» Activity
The answer must consist of the entire listing, repeated exactly.

== Segment start ==
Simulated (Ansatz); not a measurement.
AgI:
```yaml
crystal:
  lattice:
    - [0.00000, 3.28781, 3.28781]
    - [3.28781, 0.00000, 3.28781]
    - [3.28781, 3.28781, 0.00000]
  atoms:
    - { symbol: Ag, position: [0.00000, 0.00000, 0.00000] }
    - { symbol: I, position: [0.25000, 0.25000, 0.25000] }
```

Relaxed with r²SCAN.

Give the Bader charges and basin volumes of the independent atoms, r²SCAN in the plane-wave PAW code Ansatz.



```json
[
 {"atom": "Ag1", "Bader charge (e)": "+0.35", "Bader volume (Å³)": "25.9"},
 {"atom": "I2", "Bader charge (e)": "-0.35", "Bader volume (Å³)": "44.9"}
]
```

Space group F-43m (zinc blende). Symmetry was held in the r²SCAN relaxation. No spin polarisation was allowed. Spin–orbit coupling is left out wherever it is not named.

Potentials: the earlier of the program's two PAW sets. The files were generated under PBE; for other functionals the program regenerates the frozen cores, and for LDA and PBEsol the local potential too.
== Segment end ==

» Written reply
Simulated (Ansatz); not a measurement.
AgI:
```yaml
crystal:
  lattice:
    - [0.00000, 3.28781, 3.28781]
    - [3.28781, 0.00000, 3.28781]
    - [3.28781, 3.28781, 0.00000]
  atoms:
    - { symbol: Ag, position: [0.00000, 0.00000, 0.00000] }
    - { symbol: I, position: [0.25000, 0.25000, 0.25000] }
```

Relaxed with r²SCAN.

Give the Bader charges and basin volumes of the independent atoms, r²SCAN in the plane-wave PAW code Ansatz.



```json
[
 {"atom": "Ag1", "Bader charge (e)": "+0.35", "Bader volume (Å³)": "25.9"},
 {"atom": "I2", "Bader charge (e)": "-0.35", "Bader volume (Å³)": "44.9"}
]
```

Space group F-43m (zinc blende). Symmetry was held in the r²SCAN relaxation. No spin polarisation was allowed. Spin–orbit coupling is left out wherever it is not named.

Potentials: the earlier of the program's two PAW sets. The files were generated under PBE; for other functionals the program regenerates the frozen cores, and for LDA and PBEsol the local potential too.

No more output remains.